[INFORMATION GIVEN]:
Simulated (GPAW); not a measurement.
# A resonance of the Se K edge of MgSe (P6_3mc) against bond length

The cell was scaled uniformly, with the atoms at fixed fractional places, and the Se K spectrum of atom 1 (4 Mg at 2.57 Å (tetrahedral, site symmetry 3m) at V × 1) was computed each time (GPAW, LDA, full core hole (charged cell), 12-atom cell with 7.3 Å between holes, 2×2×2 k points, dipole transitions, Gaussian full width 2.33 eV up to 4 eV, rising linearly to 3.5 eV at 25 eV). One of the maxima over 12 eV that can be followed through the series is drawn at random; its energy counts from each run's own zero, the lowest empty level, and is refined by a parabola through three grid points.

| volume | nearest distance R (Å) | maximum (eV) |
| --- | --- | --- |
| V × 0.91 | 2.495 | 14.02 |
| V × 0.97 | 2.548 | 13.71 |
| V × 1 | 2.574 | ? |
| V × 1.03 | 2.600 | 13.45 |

[BRIEF]: Your task is to transcribe the listing above in full, exactly as given.

[ANSWER SPACE]:
Simulated (GPAW); not a measurement.
# A resonance of the Se K edge of MgSe (P6_3mc) against bond length

The cell was scaled uniformly, with the atoms at fixed fractional places, and the Se K spectrum of atom 1 (4 Mg at 2.57 Å (tetrahedral, site symmetry 3m) at V × 1) was computed each time (GPAW, LDA, full core hole (charged cell), 12-atom cell with 7.3 Å between holes, 2×2×2 k points, dipole transitions, Gaussian full width 2.33 eV up to 4 eV, rising linearly to 3.5 eV at 25 eV). One of the maxima over 12 eV that can be followed through the series is drawn at random; its energy counts from each run's own zero, the lowest empty level, and is refined by a parabola through three grid points.

| volume | nearest distance R (Å) | maximum (eV) |
| --- | --- | --- |
| V × 0.91 | 2.495 | 14.02 |
| V × 0.97 | 2.548 | 13.71 |
| V × 1 | 2.574 | ? |
| V × 1.03 | 2.600 | 13.45 |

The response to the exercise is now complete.